-------- Material shown

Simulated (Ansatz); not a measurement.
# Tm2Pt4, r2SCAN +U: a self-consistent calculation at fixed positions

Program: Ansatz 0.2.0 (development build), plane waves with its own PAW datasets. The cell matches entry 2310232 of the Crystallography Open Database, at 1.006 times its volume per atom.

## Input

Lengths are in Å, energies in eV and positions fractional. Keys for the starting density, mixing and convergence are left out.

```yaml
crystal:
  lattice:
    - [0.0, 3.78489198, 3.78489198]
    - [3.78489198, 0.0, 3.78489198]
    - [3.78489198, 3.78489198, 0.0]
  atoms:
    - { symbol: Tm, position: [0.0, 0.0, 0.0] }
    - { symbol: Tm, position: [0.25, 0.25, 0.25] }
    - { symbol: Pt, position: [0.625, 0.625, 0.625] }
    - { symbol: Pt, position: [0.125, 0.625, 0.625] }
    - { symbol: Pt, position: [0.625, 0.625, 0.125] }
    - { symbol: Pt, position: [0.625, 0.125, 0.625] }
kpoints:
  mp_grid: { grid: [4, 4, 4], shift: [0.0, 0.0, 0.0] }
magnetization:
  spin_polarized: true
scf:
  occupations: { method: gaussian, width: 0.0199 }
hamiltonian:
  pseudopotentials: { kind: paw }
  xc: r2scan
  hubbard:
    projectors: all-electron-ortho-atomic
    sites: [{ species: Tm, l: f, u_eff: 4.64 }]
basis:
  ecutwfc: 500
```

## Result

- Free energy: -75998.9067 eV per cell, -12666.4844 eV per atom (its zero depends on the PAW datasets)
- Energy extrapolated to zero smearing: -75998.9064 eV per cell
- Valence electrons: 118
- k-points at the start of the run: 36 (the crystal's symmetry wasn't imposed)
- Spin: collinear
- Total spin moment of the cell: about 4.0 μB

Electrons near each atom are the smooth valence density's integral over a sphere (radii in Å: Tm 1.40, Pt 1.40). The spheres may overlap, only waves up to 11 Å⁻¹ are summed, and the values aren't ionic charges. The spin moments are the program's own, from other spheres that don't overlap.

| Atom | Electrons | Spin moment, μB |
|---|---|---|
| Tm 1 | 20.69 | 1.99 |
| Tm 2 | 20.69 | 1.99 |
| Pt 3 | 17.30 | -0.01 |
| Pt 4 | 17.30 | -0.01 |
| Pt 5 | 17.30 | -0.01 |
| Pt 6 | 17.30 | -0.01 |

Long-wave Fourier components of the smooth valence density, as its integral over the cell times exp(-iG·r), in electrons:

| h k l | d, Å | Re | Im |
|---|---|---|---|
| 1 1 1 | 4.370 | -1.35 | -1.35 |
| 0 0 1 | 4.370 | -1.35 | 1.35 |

----------------

_Exercise_
Would you output, unchanged, each line from the start of the records to the line that holds "3 | 17.30 | -0.01 |", both included and nothing else?

_Worked solution_
Simulated (Ansatz); not a measurement.
# Tm2Pt4, r2SCAN +U: a self-consistent calculation at fixed positions

Program: Ansatz 0.2.0 (development build), plane waves with its own PAW datasets. The cell matches entry 2310232 of the Crystallography Open Database, at 1.006 times its volume per atom.

## Input

Lengths are in Å, energies in eV and positions fractional. Keys for the starting density, mixing and convergence are left out.

```yaml
crystal:
  lattice:
    - [0.0, 3.78489198, 3.78489198]
    - [3.78489198, 0.0, 3.78489198]
    - [3.78489198, 3.78489198, 0.0]
  atoms:
    - { symbol: Tm, position: [0.0, 0.0, 0.0] }
    - { symbol: Tm, position: [0.25, 0.25, 0.25] }
    - { symbol: Pt, position: [0.625, 0.625, 0.625] }
    - { symbol: Pt, position: [0.125, 0.625, 0.625] }
    - { symbol: Pt, position: [0.625, 0.625, 0.125] }
    - { symbol: Pt, position: [0.625, 0.125, 0.625] }
kpoints:
  mp_grid: { grid: [4, 4, 4], shift: [0.0, 0.0, 0.0] }
magnetization:
  spin_polarized: true
scf:
  occupations: { method: gaussian, width: 0.0199 }
hamiltonian:
  pseudopotentials: { kind: paw }
  xc: r2scan
  hubbard:
    projectors: all-electron-ortho-atomic
    sites: [{ species: Tm, l: f, u_eff: 4.64 }]
basis:
  ecutwfc: 500
```

## Result

- Free energy: -75998.9067 eV per cell, -12666.4844 eV per atom (its zero depends on the PAW datasets)
- Energy extrapolated to zero smearing: -75998.9064 eV per cell
- Valence electrons: 118
- k-points at the start of the run: 36 (the crystal's symmetry wasn't imposed)
- Spin: collinear
- Total spin moment of the cell: about 4.0 μB

Electrons near each atom are the smooth valence density's integral over a sphere (radii in Å: Tm 1.40, Pt 1.40). The spheres may overlap, only waves up to 11 Å⁻¹ are summed, and the values aren't ionic charges. The spin moments are the program's own, from other spheres that don't overlap.

| Atom | Electrons | Spin moment, μB |
|---|---|---|
| Tm 1 | 20.69 | 1.99 |
| Tm 2 | 20.69 | 1.99 |
| Pt 3 | 17.30 | -0.01 |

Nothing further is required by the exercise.